ACTIVITY :: In the records that follow, the lines from the one containing "## SnS2 (P6₃mc, No." to the one containing "What belongs in the gaps?", inclusive, are to be given again exactly.

STORED DATA ::
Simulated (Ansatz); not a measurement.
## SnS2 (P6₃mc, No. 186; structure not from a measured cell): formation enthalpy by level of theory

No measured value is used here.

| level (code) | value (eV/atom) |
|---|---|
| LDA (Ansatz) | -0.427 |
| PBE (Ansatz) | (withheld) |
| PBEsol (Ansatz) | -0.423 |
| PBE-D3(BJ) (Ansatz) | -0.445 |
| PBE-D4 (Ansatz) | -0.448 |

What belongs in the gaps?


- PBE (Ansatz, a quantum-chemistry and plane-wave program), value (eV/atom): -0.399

EXERCISE RESULT ::
## SnS2 (P6₃mc, No. 186; structure not from a measured cell): formation enthalpy by level of theory

No measured value is used here.

| level (code) | value (eV/atom) |
|---|---|
| LDA (Ansatz) | -0.427 |
| PBE (Ansatz) | (withheld) |
| PBEsol (Ansatz) | -0.423 |
| PBE-D3(BJ) (Ansatz) | -0.445 |
| PBE-D4 (Ansatz) | -0.448 |

What belongs in the gaps?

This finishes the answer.